Action item: All lines of the material should be given again exactly.

Given data:
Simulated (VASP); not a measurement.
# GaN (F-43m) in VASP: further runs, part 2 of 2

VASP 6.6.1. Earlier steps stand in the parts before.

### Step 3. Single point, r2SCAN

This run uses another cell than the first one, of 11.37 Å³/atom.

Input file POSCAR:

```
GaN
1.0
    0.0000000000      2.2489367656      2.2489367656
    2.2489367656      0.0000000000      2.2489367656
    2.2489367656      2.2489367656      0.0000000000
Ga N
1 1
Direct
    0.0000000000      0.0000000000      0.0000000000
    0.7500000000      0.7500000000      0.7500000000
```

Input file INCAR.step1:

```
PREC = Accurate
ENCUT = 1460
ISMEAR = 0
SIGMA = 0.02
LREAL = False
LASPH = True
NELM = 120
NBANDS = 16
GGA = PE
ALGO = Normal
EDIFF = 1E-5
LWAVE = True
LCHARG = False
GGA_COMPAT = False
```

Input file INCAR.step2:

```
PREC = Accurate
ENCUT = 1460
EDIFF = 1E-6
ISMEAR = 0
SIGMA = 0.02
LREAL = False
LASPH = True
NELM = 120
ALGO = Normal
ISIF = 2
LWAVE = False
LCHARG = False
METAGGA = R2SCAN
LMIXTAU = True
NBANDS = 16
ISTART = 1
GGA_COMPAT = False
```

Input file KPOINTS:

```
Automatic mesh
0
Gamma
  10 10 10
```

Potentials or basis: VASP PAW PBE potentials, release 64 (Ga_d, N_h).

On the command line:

Response area:
Simulated (VASP); not a measurement.
# GaN (F-43m) in VASP: further runs, part 2 of 2

VASP 6.6.1. Earlier steps stand in the parts before.

### Step 3. Single point, r2SCAN

This run uses another cell than the first one, of 11.37 Å³/atom.

Input file POSCAR:

```
GaN
1.0
    0.0000000000      2.2489367656      2.2489367656
    2.2489367656      0.0000000000      2.2489367656
    2.2489367656      2.2489367656      0.0000000000
Ga N
1 1
Direct
    0.0000000000      0.0000000000      0.0000000000
    0.7500000000      0.7500000000      0.7500000000
```

Input file INCAR.step1:

```
PREC = Accurate
ENCUT = 1460
ISMEAR = 0
SIGMA = 0.02
LREAL = False
LASPH = True
NELM = 120
NBANDS = 16
GGA = PE
ALGO = Normal
EDIFF = 1E-5
LWAVE = True
LCHARG = False
GGA_COMPAT = False
```

Input file INCAR.step2:

```
PREC = Accurate
ENCUT = 1460
EDIFF = 1E-6
ISMEAR = 0
SIGMA = 0.02
LREAL = False
LASPH = True
NELM = 120
ALGO = Normal
ISIF = 2
LWAVE = False
LCHARG = False
METAGGA = R2SCAN
LMIXTAU = True
NBANDS = 16
ISTART = 1
GGA_COMPAT = False
```

Input file KPOINTS:

```
Automatic mesh
0
Gamma
  10 10 10
```

Potentials or basis: VASP PAW PBE potentials, release 64 (Ga_d, N_h).

On the command line:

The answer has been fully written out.